[Start of section]
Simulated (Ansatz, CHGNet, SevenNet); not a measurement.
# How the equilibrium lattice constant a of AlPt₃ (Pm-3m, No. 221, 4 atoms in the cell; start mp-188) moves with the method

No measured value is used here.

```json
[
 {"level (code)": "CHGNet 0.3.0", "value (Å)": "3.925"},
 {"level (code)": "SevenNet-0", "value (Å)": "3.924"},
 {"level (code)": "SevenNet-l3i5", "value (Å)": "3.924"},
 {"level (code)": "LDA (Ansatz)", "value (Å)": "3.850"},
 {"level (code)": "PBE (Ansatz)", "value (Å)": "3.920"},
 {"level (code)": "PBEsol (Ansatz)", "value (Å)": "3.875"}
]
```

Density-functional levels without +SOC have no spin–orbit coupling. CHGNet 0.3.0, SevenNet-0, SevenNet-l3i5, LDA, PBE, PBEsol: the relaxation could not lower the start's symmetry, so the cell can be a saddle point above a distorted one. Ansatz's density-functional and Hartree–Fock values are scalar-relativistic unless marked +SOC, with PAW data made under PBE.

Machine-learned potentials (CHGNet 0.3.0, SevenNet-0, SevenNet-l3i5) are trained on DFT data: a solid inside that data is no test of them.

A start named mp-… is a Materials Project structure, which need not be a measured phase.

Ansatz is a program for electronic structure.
[End of section]

## ACTIVITY
Every line above from the line with "Machine-learned potentials (CHGNet" to the line with "A start named", both included, must be reproduced exactly, and no other line may appear.

## TASK RESPONSE
Machine-learned potentials (CHGNet 0.3.0, SevenNet-0, SevenNet-l3i5) are trained on DFT data: a solid inside that data is no test of them.

A start named mp-… is a Materials Project structure, which need not be a measured phase.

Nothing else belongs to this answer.